**Material provided**
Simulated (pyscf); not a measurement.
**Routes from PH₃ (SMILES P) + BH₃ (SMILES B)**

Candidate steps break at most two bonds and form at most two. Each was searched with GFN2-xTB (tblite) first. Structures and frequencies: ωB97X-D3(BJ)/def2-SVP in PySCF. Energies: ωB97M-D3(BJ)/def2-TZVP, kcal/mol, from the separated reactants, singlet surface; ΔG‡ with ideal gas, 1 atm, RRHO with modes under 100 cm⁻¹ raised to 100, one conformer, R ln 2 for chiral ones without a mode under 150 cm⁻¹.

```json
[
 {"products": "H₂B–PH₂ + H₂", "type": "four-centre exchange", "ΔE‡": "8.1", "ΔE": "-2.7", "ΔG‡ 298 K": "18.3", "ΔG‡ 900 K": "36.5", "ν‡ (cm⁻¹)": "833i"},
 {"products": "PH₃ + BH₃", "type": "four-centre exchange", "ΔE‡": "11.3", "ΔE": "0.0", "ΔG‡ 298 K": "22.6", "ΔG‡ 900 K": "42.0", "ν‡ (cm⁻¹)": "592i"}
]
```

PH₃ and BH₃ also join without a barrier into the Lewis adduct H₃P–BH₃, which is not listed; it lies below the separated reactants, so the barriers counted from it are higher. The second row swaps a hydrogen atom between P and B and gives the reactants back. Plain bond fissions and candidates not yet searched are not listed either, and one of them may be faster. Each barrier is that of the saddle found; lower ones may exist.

**Work order**
Exactly the lines from the start of the entries through the one bearing "BH₃ (SMILES B)**" are to be output, with both ends included.

**Expected answer**
Simulated (pyscf); not a measurement.
**Routes from PH₃ (SMILES P) + BH₃ (SMILES B)**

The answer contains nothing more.